**DATA RECORDS:**
------------------------
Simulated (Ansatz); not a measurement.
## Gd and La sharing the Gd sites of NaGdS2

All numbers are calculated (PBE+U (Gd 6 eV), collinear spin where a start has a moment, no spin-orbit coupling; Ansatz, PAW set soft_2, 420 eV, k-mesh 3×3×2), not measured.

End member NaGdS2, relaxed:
------------------------

**REQUIRED ACTION:** All the material above is to be returned exactly as it stands.

**REPLY:**
Simulated (Ansatz); not a measurement.
## Gd and La sharing the Gd sites of NaGdS2

All numbers are calculated (PBE+U (Gd 6 eV), collinear spin where a start has a moment, no spin-orbit coupling; Ansatz, PAW set soft_2, 420 eV, k-mesh 3×3×2), not measured.

End member NaGdS2, relaxed:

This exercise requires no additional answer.